(Recorded data Opens)

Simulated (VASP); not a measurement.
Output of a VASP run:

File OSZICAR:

(Recorded data Closes)

▶ Work task:
Reproduce the records above line by line, without any change, up to and including the line that holds "Output of a".

▶ Task solution:
Simulated (VASP); not a measurement.
Output of a VASP run:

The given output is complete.